- EXERCISE -
Using the material below, return exactly the lines between the one holding "Wanted: the out-of-plane" and the one holding "So far. Step", inclusive, and no others.

### SOURCE INFORMATION ###

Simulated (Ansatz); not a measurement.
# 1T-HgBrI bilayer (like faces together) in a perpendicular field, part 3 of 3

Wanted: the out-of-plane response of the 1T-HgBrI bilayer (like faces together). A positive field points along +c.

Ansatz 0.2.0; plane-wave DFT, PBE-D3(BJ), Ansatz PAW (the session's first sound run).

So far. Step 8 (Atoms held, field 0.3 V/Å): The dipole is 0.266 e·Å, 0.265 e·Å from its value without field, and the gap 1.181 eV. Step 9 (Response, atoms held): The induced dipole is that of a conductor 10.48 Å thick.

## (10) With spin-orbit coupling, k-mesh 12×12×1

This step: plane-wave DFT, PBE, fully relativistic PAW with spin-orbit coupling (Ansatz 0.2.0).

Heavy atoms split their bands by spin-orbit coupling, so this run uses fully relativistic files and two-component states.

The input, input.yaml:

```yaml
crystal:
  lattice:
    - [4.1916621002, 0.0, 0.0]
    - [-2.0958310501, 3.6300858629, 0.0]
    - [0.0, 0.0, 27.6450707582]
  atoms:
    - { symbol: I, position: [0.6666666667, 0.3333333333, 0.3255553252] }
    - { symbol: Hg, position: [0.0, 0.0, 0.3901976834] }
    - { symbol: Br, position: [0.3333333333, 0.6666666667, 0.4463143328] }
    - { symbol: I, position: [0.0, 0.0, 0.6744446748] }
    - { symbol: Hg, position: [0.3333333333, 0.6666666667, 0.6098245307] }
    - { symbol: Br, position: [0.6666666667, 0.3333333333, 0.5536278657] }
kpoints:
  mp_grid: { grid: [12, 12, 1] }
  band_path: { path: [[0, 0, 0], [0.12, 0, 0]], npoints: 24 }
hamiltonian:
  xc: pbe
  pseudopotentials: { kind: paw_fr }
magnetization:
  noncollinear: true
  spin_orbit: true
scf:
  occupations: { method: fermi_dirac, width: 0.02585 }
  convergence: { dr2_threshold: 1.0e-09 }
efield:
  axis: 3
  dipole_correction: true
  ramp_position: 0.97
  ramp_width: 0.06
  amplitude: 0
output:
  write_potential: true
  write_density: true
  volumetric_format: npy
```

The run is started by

###

- EXERCISE OUTPUT -
Wanted: the out-of-plane response of the 1T-HgBrI bilayer (like faces together). A positive field points along +c.

Ansatz 0.2.0; plane-wave DFT, PBE-D3(BJ), Ansatz PAW (the session's first sound run).

So far. Step 8 (Atoms held, field 0.3 V/Å): The dipole is 0.266 e·Å, 0.265 e·Å from its value without field, and the gap 1.181 eV. Step 9 (Response, atoms held): The induced dipole is that of a conductor 10.48 Å thick.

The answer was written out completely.